Information provided
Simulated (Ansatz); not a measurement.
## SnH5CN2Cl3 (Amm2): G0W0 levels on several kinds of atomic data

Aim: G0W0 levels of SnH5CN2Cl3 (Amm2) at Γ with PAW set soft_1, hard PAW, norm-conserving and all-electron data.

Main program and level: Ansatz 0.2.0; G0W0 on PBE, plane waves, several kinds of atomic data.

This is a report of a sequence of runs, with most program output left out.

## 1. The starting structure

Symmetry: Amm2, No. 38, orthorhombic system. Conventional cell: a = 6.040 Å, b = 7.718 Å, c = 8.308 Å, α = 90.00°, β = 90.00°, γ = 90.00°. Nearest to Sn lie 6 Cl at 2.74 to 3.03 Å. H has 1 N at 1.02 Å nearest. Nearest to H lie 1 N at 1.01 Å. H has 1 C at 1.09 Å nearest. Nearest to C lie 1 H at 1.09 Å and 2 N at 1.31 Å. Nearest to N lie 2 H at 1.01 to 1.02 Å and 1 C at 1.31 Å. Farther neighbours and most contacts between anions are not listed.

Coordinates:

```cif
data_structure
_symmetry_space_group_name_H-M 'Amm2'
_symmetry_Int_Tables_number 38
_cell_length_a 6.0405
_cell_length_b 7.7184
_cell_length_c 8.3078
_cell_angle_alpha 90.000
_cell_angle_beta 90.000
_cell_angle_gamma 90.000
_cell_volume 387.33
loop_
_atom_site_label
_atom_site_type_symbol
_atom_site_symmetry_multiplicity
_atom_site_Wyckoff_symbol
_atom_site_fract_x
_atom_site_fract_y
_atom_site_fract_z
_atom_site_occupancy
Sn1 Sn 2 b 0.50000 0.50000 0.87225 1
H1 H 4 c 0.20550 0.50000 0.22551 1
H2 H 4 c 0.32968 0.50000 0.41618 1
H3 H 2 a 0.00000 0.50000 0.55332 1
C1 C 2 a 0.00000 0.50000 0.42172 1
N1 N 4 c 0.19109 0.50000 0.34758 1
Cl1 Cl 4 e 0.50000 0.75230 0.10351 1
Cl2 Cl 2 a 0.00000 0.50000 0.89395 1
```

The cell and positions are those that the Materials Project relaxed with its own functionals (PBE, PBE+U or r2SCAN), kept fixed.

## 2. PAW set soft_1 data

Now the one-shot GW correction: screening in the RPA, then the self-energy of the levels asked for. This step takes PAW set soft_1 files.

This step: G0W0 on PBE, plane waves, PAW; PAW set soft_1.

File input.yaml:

Requirement
Please reproduce, exactly as written, the lines of the records from the first line through the one containing "This step: G0W0".

Response box
Simulated (Ansatz); not a measurement.
## SnH5CN2Cl3 (Amm2): G0W0 levels on several kinds of atomic data

Aim: G0W0 levels of SnH5CN2Cl3 (Amm2) at Γ with PAW set soft_1, hard PAW, norm-conserving and all-electron data.

Main program and level: Ansatz 0.2.0; G0W0 on PBE, plane waves, several kinds of atomic data.

This is a report of a sequence of runs, with most program output left out.

## 1. The starting structure

Symmetry: Amm2, No. 38, orthorhombic system. Conventional cell: a = 6.040 Å, b = 7.718 Å, c = 8.308 Å, α = 90.00°, β = 90.00°, γ = 90.00°. Nearest to Sn lie 6 Cl at 2.74 to 3.03 Å. H has 1 N at 1.02 Å nearest. Nearest to H lie 1 N at 1.01 Å. H has 1 C at 1.09 Å nearest. Nearest to C lie 1 H at 1.09 Å and 2 N at 1.31 Å. Nearest to N lie 2 H at 1.01 to 1.02 Å and 1 C at 1.31 Å. Farther neighbours and most contacts between anions are not listed.

Coordinates:

```cif
data_structure
_symmetry_space_group_name_H-M 'Amm2'
_symmetry_Int_Tables_number 38
_cell_length_a 6.0405
_cell_length_b 7.7184
_cell_length_c 8.3078
_cell_angle_alpha 90.000
_cell_angle_beta 90.000
_cell_angle_gamma 90.000
_cell_volume 387.33
loop_
_atom_site_label
_atom_site_type_symbol
_atom_site_symmetry_multiplicity
_atom_site_Wyckoff_symbol
_atom_site_fract_x
_atom_site_fract_y
_atom_site_fract_z
_atom_site_occupancy
Sn1 Sn 2 b 0.50000 0.50000 0.87225 1
H1 H 4 c 0.20550 0.50000 0.22551 1
H2 H 4 c 0.32968 0.50000 0.41618 1
H3 H 2 a 0.00000 0.50000 0.55332 1
C1 C 2 a 0.00000 0.50000 0.42172 1
N1 N 4 c 0.19109 0.50000 0.34758 1
Cl1 Cl 4 e 0.50000 0.75230 0.10351 1
Cl2 Cl 2 a 0.00000 0.50000 0.89395 1
```

The cell and positions are those that the Materials Project relaxed with its own functionals (PBE, PBE+U or r2SCAN), kept fixed.

## 2. PAW set soft_1 data

Now the one-shot GW correction: screening in the RPA, then the self-energy of the levels asked for. This step takes PAW set soft_1 files.

This step: G0W0 on PBE, plane waves, PAW; PAW set soft_1.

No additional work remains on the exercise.